DATASET CONTENT below:
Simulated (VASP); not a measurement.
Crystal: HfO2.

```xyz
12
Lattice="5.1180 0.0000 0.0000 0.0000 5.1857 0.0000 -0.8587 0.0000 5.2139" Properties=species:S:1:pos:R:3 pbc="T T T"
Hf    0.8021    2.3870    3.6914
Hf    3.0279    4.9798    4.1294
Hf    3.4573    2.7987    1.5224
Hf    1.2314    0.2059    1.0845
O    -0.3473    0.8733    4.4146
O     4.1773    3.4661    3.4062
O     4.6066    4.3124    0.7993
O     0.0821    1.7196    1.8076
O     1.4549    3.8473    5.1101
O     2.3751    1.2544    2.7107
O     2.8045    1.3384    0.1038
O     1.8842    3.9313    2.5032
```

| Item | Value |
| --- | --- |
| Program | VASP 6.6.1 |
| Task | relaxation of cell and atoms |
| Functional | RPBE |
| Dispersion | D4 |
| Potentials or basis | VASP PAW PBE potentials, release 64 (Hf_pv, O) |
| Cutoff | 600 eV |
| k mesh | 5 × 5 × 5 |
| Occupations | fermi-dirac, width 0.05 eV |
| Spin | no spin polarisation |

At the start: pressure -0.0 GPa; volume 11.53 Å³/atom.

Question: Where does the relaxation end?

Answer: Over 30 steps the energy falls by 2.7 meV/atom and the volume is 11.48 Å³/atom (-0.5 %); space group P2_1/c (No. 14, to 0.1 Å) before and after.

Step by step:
End of DATASET CONTENT.

=== WORK REQUEST ===
Once you have read the data, copy all of it out exactly.

=== EXERCISE ANSWER ===
Simulated (VASP); not a measurement.
Crystal: HfO2.

```xyz
12
Lattice="5.1180 0.0000 0.0000 0.0000 5.1857 0.0000 -0.8587 0.0000 5.2139" Properties=species:S:1:pos:R:3 pbc="T T T"
Hf    0.8021    2.3870    3.6914
Hf    3.0279    4.9798    4.1294
Hf    3.4573    2.7987    1.5224
Hf    1.2314    0.2059    1.0845
O    -0.3473    0.8733    4.4146
O     4.1773    3.4661    3.4062
O     4.6066    4.3124    0.7993
O     0.0821    1.7196    1.8076
O     1.4549    3.8473    5.1101
O     2.3751    1.2544    2.7107
O     2.8045    1.3384    0.1038
O     1.8842    3.9313    2.5032
```

| Item | Value |
| --- | --- |
| Program | VASP 6.6.1 |
| Task | relaxation of cell and atoms |
| Functional | RPBE |
| Dispersion | D4 |
| Potentials or basis | VASP PAW PBE potentials, release 64 (Hf_pv, O) |
| Cutoff | 600 eV |
| k mesh | 5 × 5 × 5 |
| Occupations | fermi-dirac, width 0.05 eV |
| Spin | no spin polarisation |

At the start: pressure -0.0 GPa; volume 11.53 Å³/atom.

Question: Where does the relaxation end?

Answer: Over 30 steps the energy falls by 2.7 meV/atom and the volume is 11.48 Å³/atom (-0.5 %); space group P2_1/c (No. 14, to 0.1 Å) before and after.

Step by step:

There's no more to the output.